## Work task
Print each line of the material again, keeping everything exact.

*** Data extracts Section Begins ***

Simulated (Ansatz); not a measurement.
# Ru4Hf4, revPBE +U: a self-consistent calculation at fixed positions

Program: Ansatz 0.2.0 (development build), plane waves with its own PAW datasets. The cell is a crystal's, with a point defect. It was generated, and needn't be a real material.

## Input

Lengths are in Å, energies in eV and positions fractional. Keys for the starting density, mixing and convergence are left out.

*** Data extracts Section Ends ***

## Answer area
Simulated (Ansatz); not a measurement.
# Ru4Hf4, revPBE +U: a self-consistent calculation at fixed positions

Program: Ansatz 0.2.0 (development build), plane waves with its own PAW datasets. The cell is a crystal's, with a point defect. It was generated, and needn't be a real material.

## Input

Lengths are in Å, energies in eV and positions fractional. Keys for the starting density, mixing and convergence are left out.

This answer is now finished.